Assignment
Reproduce only the lines of the material below that start at the line containing "The density is the" and stop at the line containing "A: Mg–Mg (3.37". Keep both end lines.

# # # # #

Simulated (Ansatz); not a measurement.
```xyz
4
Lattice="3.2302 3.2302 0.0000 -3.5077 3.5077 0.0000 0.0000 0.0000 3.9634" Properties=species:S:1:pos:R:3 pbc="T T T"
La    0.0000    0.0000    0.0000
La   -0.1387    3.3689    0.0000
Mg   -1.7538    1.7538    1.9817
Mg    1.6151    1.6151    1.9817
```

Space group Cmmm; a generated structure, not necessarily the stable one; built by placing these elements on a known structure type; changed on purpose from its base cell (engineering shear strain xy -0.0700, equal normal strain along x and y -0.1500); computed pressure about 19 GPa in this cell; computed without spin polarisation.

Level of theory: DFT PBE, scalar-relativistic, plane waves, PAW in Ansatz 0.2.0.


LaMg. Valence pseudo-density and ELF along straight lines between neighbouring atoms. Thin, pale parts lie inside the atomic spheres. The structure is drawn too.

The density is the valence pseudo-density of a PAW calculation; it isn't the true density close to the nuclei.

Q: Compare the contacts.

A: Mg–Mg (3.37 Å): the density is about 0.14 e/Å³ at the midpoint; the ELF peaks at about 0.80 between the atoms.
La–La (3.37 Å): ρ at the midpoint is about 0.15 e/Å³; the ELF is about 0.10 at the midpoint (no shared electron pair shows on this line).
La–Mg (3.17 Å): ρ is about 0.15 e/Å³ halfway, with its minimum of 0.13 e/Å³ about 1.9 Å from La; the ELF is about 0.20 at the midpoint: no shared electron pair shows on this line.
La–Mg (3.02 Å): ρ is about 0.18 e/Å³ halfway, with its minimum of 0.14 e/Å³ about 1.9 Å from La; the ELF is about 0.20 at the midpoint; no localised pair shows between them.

# # # # #

Written solution
The density is the valence pseudo-density of a PAW calculation; it isn't the true density close to the nuclei.

Q: Compare the contacts.

A: Mg–Mg (3.37 Å): the density is about 0.14 e/Å³ at the midpoint; the ELF peaks at about 0.80 between the atoms.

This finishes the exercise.